### ACTION ITEM
What is needed is an exact copy of all the records.

### INFORMATION SUPPLIED
/---

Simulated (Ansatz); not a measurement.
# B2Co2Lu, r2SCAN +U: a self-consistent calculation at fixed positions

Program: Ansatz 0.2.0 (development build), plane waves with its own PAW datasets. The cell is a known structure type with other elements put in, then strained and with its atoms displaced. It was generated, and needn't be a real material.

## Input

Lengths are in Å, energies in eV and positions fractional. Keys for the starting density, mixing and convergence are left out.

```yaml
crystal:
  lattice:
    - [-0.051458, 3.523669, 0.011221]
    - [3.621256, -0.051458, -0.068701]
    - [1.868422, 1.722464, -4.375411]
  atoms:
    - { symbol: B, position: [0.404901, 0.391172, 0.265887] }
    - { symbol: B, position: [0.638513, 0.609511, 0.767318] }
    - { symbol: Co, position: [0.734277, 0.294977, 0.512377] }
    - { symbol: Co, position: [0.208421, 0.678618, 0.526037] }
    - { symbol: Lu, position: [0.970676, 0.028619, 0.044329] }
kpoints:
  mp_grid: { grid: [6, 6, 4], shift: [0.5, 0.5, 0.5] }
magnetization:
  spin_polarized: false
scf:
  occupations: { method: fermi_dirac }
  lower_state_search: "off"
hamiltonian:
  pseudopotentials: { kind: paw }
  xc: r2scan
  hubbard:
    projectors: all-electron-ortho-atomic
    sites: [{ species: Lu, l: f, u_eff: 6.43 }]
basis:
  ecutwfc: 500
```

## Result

\---

### EXERCISE ANSWER
Simulated (Ansatz); not a measurement.
# B2Co2Lu, r2SCAN +U: a self-consistent calculation at fixed positions

Program: Ansatz 0.2.0 (development build), plane waves with its own PAW datasets. The cell is a known structure type with other elements put in, then strained and with its atoms displaced. It was generated, and needn't be a real material.

## Input

Lengths are in Å, energies in eV and positions fractional. Keys for the starting density, mixing and convergence are left out.

```yaml
crystal:
  lattice:
    - [-0.051458, 3.523669, 0.011221]
    - [3.621256, -0.051458, -0.068701]
    - [1.868422, 1.722464, -4.375411]
  atoms:
    - { symbol: B, position: [0.404901, 0.391172, 0.265887] }
    - { symbol: B, position: [0.638513, 0.609511, 0.767318] }
    - { symbol: Co, position: [0.734277, 0.294977, 0.512377] }
    - { symbol: Co, position: [0.208421, 0.678618, 0.526037] }
    - { symbol: Lu, position: [0.970676, 0.028619, 0.044329] }
kpoints:
  mp_grid: { grid: [6, 6, 4], shift: [0.5, 0.5, 0.5] }
magnetization:
  spin_polarized: false
scf:
  occupations: { method: fermi_dirac }
  lower_state_search: "off"
hamiltonian:
  pseudopotentials: { kind: paw }
  xc: r2scan
  hubbard:
    projectors: all-electron-ortho-atomic
    sites: [{ species: Lu, l: f, u_eff: 6.43 }]
basis:
  ecutwfc: 500
```

## Result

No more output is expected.